Each line from the start of the data below through the one containing "Task: single point" must be reproduced exactly.

EXTRACTED DATA =>
--------------------------------

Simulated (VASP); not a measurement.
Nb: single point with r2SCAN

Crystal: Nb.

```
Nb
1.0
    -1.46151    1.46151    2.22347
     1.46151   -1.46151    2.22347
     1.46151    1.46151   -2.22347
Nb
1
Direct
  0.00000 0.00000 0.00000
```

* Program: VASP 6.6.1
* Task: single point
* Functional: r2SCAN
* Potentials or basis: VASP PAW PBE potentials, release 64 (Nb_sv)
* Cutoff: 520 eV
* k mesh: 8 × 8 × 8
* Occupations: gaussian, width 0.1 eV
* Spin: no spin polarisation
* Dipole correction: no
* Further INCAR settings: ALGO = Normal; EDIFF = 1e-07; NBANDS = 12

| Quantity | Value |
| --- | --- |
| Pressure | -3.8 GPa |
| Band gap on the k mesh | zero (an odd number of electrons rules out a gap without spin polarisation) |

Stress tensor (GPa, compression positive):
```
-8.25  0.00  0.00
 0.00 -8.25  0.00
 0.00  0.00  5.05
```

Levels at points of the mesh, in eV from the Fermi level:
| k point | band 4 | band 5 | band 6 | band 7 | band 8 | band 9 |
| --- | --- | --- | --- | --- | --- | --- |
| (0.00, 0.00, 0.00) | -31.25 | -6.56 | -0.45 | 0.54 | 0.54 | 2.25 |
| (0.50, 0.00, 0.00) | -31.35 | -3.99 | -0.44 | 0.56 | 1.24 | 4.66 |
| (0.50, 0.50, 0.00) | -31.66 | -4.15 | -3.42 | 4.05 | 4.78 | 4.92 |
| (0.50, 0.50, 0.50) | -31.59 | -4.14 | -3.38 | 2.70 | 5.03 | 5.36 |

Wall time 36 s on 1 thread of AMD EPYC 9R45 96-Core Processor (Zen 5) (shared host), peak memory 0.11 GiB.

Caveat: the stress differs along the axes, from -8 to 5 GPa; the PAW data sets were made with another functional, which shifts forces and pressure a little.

--------------------------------

EXERCISE OUTPUT =>
Simulated (VASP); not a measurement.
Nb: single point with r2SCAN

Crystal: Nb.

```
Nb
1.0
    -1.46151    1.46151    2.22347
     1.46151   -1.46151    2.22347
     1.46151    1.46151   -2.22347
Nb
1
Direct
  0.00000 0.00000 0.00000
```

* Program: VASP 6.6.1
* Task: single point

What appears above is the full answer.